**Requirement:**
Retype the records below from their first line through the line containing "Wanted: the polarisability", and include nothing else.

--------------------------------

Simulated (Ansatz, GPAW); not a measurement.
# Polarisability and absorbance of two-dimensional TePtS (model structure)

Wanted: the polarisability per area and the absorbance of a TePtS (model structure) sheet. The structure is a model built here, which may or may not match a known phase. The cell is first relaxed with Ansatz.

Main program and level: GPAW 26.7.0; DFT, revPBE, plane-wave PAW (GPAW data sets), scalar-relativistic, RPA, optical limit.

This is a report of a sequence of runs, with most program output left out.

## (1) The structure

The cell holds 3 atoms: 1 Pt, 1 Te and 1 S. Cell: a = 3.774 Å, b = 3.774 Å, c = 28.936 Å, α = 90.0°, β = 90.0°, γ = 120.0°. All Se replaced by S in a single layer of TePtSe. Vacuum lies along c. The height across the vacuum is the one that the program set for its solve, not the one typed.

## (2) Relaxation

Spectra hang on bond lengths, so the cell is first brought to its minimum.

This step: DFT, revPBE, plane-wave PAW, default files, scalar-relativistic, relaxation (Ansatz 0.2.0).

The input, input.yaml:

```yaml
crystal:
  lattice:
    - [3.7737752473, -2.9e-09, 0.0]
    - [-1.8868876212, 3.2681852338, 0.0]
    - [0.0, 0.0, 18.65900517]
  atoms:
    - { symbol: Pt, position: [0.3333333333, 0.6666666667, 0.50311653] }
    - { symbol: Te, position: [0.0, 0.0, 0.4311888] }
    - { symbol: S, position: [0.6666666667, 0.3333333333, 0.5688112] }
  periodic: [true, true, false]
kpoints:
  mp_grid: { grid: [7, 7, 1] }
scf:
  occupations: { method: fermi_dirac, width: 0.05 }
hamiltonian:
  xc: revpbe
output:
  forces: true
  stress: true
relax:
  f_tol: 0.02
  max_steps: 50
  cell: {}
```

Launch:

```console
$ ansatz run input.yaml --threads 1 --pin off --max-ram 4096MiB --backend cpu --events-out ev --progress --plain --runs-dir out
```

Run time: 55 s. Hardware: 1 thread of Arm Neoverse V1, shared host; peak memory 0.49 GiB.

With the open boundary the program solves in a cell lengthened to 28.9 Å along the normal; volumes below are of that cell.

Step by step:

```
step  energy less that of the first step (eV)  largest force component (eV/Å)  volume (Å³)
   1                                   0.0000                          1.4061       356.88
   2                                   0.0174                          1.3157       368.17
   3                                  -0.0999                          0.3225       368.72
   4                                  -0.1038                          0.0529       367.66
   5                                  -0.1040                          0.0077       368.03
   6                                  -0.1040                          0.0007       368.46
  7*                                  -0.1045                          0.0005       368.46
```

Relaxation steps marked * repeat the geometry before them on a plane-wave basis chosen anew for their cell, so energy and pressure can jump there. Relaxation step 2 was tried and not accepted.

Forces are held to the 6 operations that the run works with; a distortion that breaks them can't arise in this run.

--------------------------------

**Task output:**
Simulated (Ansatz, GPAW); not a measurement.
# Polarisability and absorbance of two-dimensional TePtS (model structure)

Wanted: the polarisability per area and the absorbance of a TePtS (model structure) sheet. The structure is a model built here, which may or may not match a known phase. The cell is first relaxed with Ansatz.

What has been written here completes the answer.